# # # #

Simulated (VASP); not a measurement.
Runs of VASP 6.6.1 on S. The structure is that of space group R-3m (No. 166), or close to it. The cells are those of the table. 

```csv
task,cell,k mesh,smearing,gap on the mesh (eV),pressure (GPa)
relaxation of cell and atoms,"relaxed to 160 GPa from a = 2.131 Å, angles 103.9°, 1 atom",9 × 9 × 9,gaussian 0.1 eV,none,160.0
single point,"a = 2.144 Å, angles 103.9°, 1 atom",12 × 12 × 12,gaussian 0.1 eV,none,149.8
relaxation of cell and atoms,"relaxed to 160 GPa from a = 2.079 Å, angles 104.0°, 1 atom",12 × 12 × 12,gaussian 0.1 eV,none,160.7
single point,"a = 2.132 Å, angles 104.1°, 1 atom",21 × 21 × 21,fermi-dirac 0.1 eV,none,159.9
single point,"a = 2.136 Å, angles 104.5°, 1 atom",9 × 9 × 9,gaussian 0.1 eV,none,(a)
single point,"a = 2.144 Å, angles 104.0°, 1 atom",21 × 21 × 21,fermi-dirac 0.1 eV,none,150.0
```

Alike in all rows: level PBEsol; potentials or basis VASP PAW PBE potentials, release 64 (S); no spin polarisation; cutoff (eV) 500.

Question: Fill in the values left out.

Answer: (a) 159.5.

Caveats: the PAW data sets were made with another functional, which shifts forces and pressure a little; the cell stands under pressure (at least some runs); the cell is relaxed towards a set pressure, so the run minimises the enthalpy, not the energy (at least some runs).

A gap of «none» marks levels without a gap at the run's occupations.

# # # #

Write out every entry again so that each line matches the original exactly.

Simulated (VASP); not a measurement.
Runs of VASP 6.6.1 on S. The structure is that of space group R-3m (No. 166), or close to it. The cells are those of the table. 

```csv
task,cell,k mesh,smearing,gap on the mesh (eV),pressure (GPa)
relaxation of cell and atoms,"relaxed to 160 GPa from a = 2.131 Å, angles 103.9°, 1 atom",9 × 9 × 9,gaussian 0.1 eV,none,160.0
single point,"a = 2.144 Å, angles 103.9°, 1 atom",12 × 12 × 12,gaussian 0.1 eV,none,149.8
relaxation of cell and atoms,"relaxed to 160 GPa from a = 2.079 Å, angles 104.0°, 1 atom",12 × 12 × 12,gaussian 0.1 eV,none,160.7
single point,"a = 2.132 Å, angles 104.1°, 1 atom",21 × 21 × 21,fermi-dirac 0.1 eV,none,159.9
single point,"a = 2.136 Å, angles 104.5°, 1 atom",9 × 9 × 9,gaussian 0.1 eV,none,(a)
single point,"a = 2.144 Å, angles 104.0°, 1 atom",21 × 21 × 21,fermi-dirac 0.1 eV,none,150.0
```

Alike in all rows: level PBEsol; potentials or basis VASP PAW PBE potentials, release 64 (S); no spin polarisation; cutoff (eV) 500.

Question: Fill in the values left out.

Answer: (a) 159.5.

Caveats: the PAW data sets were made with another functional, which shifts forces and pressure a little; the cell stands under pressure (at least some runs); the cell is relaxed towards a set pressure, so the run minimises the enthalpy, not the energy (at least some runs).

A gap of «none» marks levels without a gap at the run's occupations.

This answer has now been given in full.